★ ★ ★

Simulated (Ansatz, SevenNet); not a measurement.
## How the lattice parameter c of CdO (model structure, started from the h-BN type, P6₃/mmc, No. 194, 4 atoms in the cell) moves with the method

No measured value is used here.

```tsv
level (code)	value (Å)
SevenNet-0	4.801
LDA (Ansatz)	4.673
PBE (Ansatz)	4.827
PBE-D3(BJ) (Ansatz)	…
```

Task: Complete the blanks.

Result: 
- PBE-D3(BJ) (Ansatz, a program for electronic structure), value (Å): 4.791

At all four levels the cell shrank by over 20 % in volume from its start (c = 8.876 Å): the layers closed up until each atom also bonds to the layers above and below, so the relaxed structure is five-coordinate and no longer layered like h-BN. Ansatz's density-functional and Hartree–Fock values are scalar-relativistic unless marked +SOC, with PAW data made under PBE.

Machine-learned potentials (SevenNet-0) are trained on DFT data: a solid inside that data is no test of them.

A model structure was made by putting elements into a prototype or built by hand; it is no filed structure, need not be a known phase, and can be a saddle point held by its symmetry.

★ ★ ★

Task item:
The answer should hold only the lines from the start of the records above through the line containing "Machine-learned potentials (SevenNet-0)", each set down exactly.

Response:
Simulated (Ansatz, SevenNet); not a measurement.
## How the lattice parameter c of CdO (model structure, started from the h-BN type, P6₃/mmc, No. 194, 4 atoms in the cell) moves with the method

No measured value is used here.

```tsv
level (code)	value (Å)
SevenNet-0	4.801
LDA (Ansatz)	4.673
PBE (Ansatz)	4.827
PBE-D3(BJ) (Ansatz)	…
```

Task: Complete the blanks.

Result: 
- PBE-D3(BJ) (Ansatz, a program for electronic structure), value (Å): 4.791

At all four levels the cell shrank by over 20 % in volume from its start (c = 8.876 Å): the layers closed up until each atom also bonds to the layers above and below, so the relaxed structure is five-coordinate and no longer layered like h-BN. Ansatz's density-functional and Hartree–Fock values are scalar-relativistic unless marked +SOC, with PAW data made under PBE.

Machine-learned potentials (SevenNet-0) are trained on DFT data: a solid inside that data is no test of them.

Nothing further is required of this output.